Given data:
*** Block opens ***
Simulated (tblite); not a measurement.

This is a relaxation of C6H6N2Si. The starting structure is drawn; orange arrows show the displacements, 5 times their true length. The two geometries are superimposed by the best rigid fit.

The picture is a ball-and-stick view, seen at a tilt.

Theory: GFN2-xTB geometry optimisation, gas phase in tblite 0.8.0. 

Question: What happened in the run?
*** Block closes ***

Reproduce all of the entries verbatim.

Exercise solution:
Simulated (tblite); not a measurement.

This is a relaxation of C6H6N2Si. The starting structure is drawn; orange arrows show the displacements, 5 times their true length. The two geometries are superimposed by the best rigid fit.

The picture is a ball-and-stick view, seen at a tilt.

Theory: GFN2-xTB geometry optimisation, gas phase in tblite 0.8.0. 

Question: What happened in the run?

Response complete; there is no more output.